• **GIVEN ENTRIES**:

BEGIN

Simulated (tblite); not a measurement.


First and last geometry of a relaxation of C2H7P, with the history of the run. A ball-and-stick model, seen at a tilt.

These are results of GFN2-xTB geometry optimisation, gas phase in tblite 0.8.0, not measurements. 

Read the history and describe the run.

END

Once more, write out the entries exactly as they were written.

Simulated (tblite); not a measurement.


First and last geometry of a relaxation of C2H7P, with the history of the run. A ball-and-stick model, seen at a tilt.

These are results of GFN2-xTB geometry optimisation, gas phase in tblite 0.8.0, not measurements. 

Read the history and describe the run.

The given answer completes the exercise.